Work order: In the entries below, find the line with "3.61, 3.61 Å |" and the line with "and 3.64 eV |". Print those two and everything between them exactly, and nothing else.

--------------------------------------------------

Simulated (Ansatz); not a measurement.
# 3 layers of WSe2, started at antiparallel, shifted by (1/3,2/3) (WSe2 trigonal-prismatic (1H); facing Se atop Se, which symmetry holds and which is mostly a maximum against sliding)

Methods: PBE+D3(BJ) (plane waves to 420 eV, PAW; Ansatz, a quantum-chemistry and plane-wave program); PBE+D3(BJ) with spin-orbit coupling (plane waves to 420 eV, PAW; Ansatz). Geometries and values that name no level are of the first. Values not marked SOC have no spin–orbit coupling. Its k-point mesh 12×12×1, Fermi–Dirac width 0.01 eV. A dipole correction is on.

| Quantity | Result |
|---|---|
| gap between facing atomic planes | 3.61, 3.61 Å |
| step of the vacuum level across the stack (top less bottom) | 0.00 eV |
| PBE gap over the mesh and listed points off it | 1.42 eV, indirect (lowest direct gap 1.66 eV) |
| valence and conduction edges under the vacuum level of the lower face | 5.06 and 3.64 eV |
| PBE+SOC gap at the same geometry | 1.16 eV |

--------------------------------------------------

Expected answer:
| gap between facing atomic planes | 3.61, 3.61 Å |
| step of the vacuum level across the stack (top less bottom) | 0.00 eV |
| PBE gap over the mesh and listed points off it | 1.42 eV, indirect (lowest direct gap 1.66 eV) |
| valence and conduction edges under the vacuum level of the lower face | 5.06 and 3.64 eV |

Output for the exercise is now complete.